- **Work request**: Could you write out the lines below exactly, beginning with the first and finishing with the one that contains "## X-ray reflectivity of MgF₂ / SiC"?

- **Given information**:
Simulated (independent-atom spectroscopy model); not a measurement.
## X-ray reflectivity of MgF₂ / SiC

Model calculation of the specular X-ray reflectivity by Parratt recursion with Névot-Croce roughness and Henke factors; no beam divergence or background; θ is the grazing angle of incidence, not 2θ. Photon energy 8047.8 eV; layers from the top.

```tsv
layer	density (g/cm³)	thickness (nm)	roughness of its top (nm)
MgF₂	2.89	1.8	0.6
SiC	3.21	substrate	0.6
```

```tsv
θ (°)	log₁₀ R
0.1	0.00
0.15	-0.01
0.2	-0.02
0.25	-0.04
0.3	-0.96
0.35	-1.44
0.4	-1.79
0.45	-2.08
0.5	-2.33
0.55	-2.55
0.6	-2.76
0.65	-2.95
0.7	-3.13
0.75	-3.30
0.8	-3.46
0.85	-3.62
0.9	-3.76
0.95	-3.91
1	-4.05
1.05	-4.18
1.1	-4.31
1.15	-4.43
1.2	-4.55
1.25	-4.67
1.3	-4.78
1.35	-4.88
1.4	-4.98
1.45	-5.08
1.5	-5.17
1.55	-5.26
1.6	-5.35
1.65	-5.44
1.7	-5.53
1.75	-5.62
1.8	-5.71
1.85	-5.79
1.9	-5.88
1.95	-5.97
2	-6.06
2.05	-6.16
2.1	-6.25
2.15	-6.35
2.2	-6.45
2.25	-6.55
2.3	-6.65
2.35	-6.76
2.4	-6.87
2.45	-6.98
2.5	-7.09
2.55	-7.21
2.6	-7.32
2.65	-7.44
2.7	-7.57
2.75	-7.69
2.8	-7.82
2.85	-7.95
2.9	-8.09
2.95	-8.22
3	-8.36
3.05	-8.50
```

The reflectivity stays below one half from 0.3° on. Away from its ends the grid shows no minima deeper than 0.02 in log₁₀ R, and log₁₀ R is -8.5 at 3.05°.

- **Expected answer**:
Simulated (independent-atom spectroscopy model); not a measurement.
## X-ray reflectivity of MgF₂ / SiC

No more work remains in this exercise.